== Segment start ==

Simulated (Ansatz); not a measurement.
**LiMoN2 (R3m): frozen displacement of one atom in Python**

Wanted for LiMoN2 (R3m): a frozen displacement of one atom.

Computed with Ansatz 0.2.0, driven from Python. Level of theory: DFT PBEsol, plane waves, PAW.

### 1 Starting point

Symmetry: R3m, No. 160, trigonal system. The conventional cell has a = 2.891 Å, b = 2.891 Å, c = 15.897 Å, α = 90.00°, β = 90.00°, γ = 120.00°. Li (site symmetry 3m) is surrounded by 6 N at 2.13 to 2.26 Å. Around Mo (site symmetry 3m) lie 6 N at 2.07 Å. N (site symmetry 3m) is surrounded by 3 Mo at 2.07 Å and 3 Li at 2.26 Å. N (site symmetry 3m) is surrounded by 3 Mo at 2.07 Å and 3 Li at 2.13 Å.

== Segment end ==

ASSIGNMENT
Word for word, restate all of the data shown above.

ANSWER BOX
Simulated (Ansatz); not a measurement.
**LiMoN2 (R3m): frozen displacement of one atom in Python**

Wanted for LiMoN2 (R3m): a frozen displacement of one atom.

Computed with Ansatz 0.2.0, driven from Python. Level of theory: DFT PBEsol, plane waves, PAW.

### 1 Starting point

Symmetry: R3m, No. 160, trigonal system. The conventional cell has a = 2.891 Å, b = 2.891 Å, c = 15.897 Å, α = 90.00°, β = 90.00°, γ = 120.00°. Li (site symmetry 3m) is surrounded by 6 N at 2.13 to 2.26 Å. Around Mo (site symmetry 3m) lie 6 N at 2.07 Å. N (site symmetry 3m) is surrounded by 3 Mo at 2.07 Å and 3 Li at 2.26 Å. N (site symmetry 3m) is surrounded by 3 Mo at 2.07 Å and 3 Li at 2.13 Å.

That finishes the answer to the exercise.